Excerpted data ::
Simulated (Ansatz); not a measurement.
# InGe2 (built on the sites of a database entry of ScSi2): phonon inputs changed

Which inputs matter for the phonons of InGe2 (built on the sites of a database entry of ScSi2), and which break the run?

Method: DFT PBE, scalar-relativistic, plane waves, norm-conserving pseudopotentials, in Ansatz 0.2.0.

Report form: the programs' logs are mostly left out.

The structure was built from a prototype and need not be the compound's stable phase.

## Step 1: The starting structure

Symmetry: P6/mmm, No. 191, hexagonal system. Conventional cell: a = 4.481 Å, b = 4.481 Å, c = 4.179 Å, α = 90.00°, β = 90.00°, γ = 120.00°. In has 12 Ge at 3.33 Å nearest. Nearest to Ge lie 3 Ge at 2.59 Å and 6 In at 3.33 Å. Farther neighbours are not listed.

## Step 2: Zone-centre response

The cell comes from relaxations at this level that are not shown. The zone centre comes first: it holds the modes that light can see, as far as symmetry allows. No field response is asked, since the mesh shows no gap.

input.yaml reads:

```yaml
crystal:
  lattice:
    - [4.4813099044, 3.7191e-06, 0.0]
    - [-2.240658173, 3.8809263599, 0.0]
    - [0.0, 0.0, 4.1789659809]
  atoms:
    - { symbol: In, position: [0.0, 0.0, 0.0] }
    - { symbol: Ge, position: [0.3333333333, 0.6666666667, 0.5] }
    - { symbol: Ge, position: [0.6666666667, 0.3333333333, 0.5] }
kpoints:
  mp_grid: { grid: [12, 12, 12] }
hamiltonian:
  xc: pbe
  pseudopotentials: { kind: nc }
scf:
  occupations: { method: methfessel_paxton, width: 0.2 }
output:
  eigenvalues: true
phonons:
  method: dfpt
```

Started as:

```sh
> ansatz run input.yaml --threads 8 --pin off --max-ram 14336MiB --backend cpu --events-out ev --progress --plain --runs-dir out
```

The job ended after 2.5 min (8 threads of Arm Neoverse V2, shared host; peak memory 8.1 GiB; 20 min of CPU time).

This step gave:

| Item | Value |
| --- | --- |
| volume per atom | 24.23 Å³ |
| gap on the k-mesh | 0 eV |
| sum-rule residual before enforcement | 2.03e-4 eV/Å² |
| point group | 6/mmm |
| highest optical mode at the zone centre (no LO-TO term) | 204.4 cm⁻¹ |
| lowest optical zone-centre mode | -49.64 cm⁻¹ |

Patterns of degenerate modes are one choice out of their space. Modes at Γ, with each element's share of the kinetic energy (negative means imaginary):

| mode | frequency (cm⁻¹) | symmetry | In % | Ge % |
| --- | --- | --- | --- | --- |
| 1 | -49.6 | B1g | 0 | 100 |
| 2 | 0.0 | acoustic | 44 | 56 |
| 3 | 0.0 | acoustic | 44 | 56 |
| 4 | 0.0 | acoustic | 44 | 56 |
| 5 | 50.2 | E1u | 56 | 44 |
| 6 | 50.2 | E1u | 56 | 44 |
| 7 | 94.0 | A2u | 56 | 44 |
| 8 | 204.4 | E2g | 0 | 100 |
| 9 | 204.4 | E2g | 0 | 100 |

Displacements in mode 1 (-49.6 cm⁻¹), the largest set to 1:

Brief ::
Output, exactly and in full, the lines from the start of the entries above through the line that contains "## Step 1: The starting structure".

Task solution ::
Simulated (Ansatz); not a measurement.
# InGe2 (built on the sites of a database entry of ScSi2): phonon inputs changed

Which inputs matter for the phonons of InGe2 (built on the sites of a database entry of ScSi2), and which break the run?

Method: DFT PBE, scalar-relativistic, plane waves, norm-conserving pseudopotentials, in Ansatz 0.2.0.

Report form: the programs' logs are mostly left out.

The structure was built from a prototype and need not be the compound's stable phase.

## Step 1: The starting structure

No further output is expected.